- **ENTRIES SUPPLIED**:
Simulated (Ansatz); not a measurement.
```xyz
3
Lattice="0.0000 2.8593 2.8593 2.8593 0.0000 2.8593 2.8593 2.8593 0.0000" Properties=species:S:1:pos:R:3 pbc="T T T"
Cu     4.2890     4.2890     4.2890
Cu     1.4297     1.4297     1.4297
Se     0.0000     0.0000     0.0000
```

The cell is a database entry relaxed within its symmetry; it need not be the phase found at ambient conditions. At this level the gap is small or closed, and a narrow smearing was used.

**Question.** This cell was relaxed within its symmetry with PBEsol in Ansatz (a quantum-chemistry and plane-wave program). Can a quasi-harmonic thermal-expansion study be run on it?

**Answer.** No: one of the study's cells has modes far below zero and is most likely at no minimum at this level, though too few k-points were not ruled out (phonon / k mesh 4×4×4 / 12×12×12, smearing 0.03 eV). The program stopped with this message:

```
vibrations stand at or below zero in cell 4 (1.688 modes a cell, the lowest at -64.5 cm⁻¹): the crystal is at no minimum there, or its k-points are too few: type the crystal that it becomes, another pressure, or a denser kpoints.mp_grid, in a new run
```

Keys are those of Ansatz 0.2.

- **ACTION ITEM**: Only an exact retyping of the full data will do.

- **EXPECTED ANSWER**:
Simulated (Ansatz); not a measurement.
```xyz
3
Lattice="0.0000 2.8593 2.8593 2.8593 0.0000 2.8593 2.8593 2.8593 0.0000" Properties=species:S:1:pos:R:3 pbc="T T T"
Cu     4.2890     4.2890     4.2890
Cu     1.4297     1.4297     1.4297
Se     0.0000     0.0000     0.0000
```

The cell is a database entry relaxed within its symmetry; it need not be the phase found at ambient conditions. At this level the gap is small or closed, and a narrow smearing was used.

**Question.** This cell was relaxed within its symmetry with PBEsol in Ansatz (a quantum-chemistry and plane-wave program). Can a quasi-harmonic thermal-expansion study be run on it?

**Answer.** No: one of the study's cells has modes far below zero and is most likely at no minimum at this level, though too few k-points were not ruled out (phonon / k mesh 4×4×4 / 12×12×12, smearing 0.03 eV). The program stopped with this message:

```
vibrations stand at or below zero in cell 4 (1.688 modes a cell, the lowest at -64.5 cm⁻¹): the crystal is at no minimum there, or its k-points are too few: type the crystal that it becomes, another pressure, or a denser kpoints.mp_grid, in a new run
```

Keys are those of Ansatz 0.2.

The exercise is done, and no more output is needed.